» **ASSIGNED TASK**
The answer should be an exact copy of the data.

» **DATASET RECORDS**
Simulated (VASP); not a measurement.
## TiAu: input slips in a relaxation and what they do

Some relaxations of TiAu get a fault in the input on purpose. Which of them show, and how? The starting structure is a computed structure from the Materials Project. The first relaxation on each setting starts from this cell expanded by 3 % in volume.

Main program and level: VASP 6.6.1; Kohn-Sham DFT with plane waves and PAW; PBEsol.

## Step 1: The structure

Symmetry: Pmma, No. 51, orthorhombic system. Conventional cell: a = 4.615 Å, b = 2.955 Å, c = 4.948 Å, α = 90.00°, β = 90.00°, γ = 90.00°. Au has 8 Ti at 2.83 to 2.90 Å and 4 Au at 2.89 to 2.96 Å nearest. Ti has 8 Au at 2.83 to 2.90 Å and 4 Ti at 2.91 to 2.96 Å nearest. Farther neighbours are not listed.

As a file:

» **EXERCISE SOLUTION**
Simulated (VASP); not a measurement.
## TiAu: input slips in a relaxation and what they do

Some relaxations of TiAu get a fault in the input on purpose. Which of them show, and how? The starting structure is a computed structure from the Materials Project. The first relaxation on each setting starts from this cell expanded by 3 % in volume.

Main program and level: VASP 6.6.1; Kohn-Sham DFT with plane waves and PAW; PBEsol.

## Step 1: The structure

Symmetry: Pmma, No. 51, orthorhombic system. Conventional cell: a = 4.615 Å, b = 2.955 Å, c = 4.948 Å, α = 90.00°, β = 90.00°, γ = 90.00°. Au has 8 Ti at 2.83 to 2.90 Å and 4 Au at 2.89 to 2.96 Å nearest. Ti has 8 Au at 2.83 to 2.90 Å and 4 Ti at 2.91 to 2.96 Å nearest. Farther neighbours are not listed.

As a file:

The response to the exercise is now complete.